**PROVIDED DATA:**
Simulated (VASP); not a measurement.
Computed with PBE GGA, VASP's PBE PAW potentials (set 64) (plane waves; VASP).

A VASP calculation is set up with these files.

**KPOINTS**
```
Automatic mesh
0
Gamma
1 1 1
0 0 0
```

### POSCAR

**ACTION ITEM:** Without any alteration, retype all of the material above.

**WRITTEN RESPONSE:**
Simulated (VASP); not a measurement.
Computed with PBE GGA, VASP's PBE PAW potentials (set 64) (plane waves; VASP).

A VASP calculation is set up with these files.

**KPOINTS**
```
Automatic mesh
0
Gamma
1 1 1
0 0 0
```

### POSCAR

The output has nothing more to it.